Beginning at the top of the material, repeat each line exactly, and stop once the line with "# Sensitivity of" has been written.

··· RECORDS PROVIDED

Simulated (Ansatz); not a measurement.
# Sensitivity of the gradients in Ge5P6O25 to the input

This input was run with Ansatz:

······

** REPLY **
Simulated (Ansatz); not a measurement.
# Sensitivity of the gradients in Ge5P6O25 to the input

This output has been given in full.